- _Work instruction_
Restate the listing below with no word altered.

• • • •

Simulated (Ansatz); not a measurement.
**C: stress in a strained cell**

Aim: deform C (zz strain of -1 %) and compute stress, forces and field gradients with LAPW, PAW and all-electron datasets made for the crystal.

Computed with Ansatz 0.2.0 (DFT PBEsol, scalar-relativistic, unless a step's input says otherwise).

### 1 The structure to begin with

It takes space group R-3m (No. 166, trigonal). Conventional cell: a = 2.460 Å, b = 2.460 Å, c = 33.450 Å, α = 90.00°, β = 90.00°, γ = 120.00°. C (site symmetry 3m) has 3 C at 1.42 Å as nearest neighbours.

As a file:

• • • •

- _Worked solution_
Simulated (Ansatz); not a measurement.
**C: stress in a strained cell**

Aim: deform C (zz strain of -1 %) and compute stress, forces and field gradients with LAPW, PAW and all-electron datasets made for the crystal.

Computed with Ansatz 0.2.0 (DFT PBEsol, scalar-relativistic, unless a step's input says otherwise).

### 1 The structure to begin with

It takes space group R-3m (No. 166, trigonal). Conventional cell: a = 2.460 Å, b = 2.460 Å, c = 33.450 Å, α = 90.00°, β = 90.00°, γ = 120.00°. C (site symmetry 3m) has 3 C at 1.42 Å as nearest neighbours.

As a file:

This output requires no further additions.